# # # # #
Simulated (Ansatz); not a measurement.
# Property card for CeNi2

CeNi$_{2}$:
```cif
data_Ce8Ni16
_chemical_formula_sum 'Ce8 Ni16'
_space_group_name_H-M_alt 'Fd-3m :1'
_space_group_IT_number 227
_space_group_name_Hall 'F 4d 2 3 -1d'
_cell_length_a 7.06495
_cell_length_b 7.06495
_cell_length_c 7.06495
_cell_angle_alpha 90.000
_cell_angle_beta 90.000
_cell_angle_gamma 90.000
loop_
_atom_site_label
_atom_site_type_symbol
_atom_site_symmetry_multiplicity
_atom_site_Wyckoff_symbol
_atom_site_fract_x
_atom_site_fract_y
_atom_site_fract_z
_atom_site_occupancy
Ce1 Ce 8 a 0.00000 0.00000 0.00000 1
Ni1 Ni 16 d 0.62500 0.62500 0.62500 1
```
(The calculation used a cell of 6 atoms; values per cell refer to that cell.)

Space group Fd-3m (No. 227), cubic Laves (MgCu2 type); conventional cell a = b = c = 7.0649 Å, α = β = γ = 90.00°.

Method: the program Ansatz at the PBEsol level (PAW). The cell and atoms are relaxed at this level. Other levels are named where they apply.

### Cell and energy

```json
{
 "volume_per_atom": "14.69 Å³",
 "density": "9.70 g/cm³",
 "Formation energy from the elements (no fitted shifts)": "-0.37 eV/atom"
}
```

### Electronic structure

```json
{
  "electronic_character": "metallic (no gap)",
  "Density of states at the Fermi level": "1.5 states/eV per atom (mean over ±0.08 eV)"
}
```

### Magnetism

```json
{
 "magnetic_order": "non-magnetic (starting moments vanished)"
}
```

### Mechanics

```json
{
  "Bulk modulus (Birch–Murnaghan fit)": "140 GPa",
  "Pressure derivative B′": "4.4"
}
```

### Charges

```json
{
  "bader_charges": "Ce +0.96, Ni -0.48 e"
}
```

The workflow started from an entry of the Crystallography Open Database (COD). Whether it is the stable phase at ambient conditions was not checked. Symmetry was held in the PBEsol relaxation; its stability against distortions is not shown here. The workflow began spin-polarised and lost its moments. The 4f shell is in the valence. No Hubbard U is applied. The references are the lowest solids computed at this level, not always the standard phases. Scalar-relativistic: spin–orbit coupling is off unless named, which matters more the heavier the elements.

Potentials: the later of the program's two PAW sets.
# # # # #

-- Activity --
Every line above from the line with "### Mechanics" to the line with "The workflow started", inclusive, must be returned exactly; no other line belongs in the reply.

-- Exercise response --
### Mechanics

```json
{
  "Bulk modulus (Birch–Murnaghan fit)": "140 GPa",
  "Pressure derivative B′": "4.4"
}
```

### Charges

```json
{
  "bader_charges": "Ce +0.96, Ni -0.48 e"
}
```

The workflow started from an entry of the Crystallography Open Database (COD). Whether it is the stable phase at ambient conditions was not checked. Symmetry was held in the PBEsol relaxation; its stability against distortions is not shown here. The workflow began spin-polarised and lost its moments. The 4f shell is in the valence. No Hubbard U is applied. The references are the lowest solids computed at this level, not always the standard phases. Scalar-relativistic: spin–orbit coupling is off unless named, which matters more the heavier the elements.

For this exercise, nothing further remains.